§ **Assigned task**
Once the line containing "The structure is" has been printed, stop; print every line before it exactly, starting at the top of the material below.

◇ ◇ ◇ ◇

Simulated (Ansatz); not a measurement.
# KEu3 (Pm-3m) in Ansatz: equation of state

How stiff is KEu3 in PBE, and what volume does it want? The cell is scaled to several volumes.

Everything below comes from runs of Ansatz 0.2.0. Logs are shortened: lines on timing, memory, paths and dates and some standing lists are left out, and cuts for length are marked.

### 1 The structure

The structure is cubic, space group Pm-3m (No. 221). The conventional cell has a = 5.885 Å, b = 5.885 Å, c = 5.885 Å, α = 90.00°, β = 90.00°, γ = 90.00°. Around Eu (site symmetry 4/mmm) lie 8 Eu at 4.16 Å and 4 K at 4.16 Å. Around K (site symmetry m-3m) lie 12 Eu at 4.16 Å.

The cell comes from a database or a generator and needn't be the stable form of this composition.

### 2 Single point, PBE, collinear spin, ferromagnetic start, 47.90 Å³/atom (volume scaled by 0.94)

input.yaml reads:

◇ ◇ ◇ ◇

§ **Written reply**
Simulated (Ansatz); not a measurement.
# KEu3 (Pm-3m) in Ansatz: equation of state

How stiff is KEu3 in PBE, and what volume does it want? The cell is scaled to several volumes.

Everything below comes from runs of Ansatz 0.2.0. Logs are shortened: lines on timing, memory, paths and dates and some standing lists are left out, and cuts for length are marked.

### 1 The structure

The structure is cubic, space group Pm-3m (No. 221). The conventional cell has a = 5.885 Å, b = 5.885 Å, c = 5.885 Å, α = 90.00°, β = 90.00°, γ = 90.00°. Around Eu (site symmetry 4/mmm) lie 8 Eu at 4.16 Å and 4 K at 4.16 Å. Around K (site symmetry m-3m) lie 12 Eu at 4.16 Å.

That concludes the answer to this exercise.